# [DATA FOR REVIEW]
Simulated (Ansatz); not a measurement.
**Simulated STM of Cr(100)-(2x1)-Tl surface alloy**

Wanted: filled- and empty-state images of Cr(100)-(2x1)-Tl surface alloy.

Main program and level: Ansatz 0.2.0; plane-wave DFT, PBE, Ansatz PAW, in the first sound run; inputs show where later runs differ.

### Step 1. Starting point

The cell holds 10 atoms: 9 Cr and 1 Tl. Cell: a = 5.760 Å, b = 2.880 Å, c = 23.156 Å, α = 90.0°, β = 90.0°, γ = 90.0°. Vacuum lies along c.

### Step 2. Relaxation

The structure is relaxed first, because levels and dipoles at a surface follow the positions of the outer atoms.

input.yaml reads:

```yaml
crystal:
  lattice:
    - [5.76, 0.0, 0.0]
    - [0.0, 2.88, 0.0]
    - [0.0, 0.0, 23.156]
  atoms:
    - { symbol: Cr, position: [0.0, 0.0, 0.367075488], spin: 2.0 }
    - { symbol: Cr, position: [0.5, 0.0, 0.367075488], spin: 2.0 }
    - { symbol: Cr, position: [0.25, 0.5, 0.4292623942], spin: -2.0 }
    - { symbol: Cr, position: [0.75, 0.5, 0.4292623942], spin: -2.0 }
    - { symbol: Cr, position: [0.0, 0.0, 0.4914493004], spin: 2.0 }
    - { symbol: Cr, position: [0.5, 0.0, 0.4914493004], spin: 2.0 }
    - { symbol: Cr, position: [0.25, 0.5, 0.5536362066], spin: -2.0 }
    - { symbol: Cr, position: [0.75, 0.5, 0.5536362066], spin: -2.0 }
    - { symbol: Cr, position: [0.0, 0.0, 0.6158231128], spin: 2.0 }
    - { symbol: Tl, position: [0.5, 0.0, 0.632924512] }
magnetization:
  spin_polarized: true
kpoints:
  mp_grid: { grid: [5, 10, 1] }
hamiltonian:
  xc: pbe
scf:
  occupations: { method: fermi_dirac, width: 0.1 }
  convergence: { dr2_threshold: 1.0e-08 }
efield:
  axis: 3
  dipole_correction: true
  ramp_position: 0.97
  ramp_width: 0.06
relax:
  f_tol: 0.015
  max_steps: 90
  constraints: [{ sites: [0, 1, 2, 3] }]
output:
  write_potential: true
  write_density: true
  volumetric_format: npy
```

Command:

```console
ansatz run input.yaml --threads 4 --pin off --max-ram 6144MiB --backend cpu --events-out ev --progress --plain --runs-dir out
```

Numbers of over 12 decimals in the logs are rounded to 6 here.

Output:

# [WORK ITEM]
Lines from the start of the records through the one containing "### Step 1. Starting point" are what should be retyped, exactly and in full, both ends included.

# [EXERCISE RESULT]
Simulated (Ansatz); not a measurement.
**Simulated STM of Cr(100)-(2x1)-Tl surface alloy**

Wanted: filled- and empty-state images of Cr(100)-(2x1)-Tl surface alloy.

Main program and level: Ansatz 0.2.0; plane-wave DFT, PBE, Ansatz PAW, in the first sound run; inputs show where later runs differ.

### Step 1. Starting point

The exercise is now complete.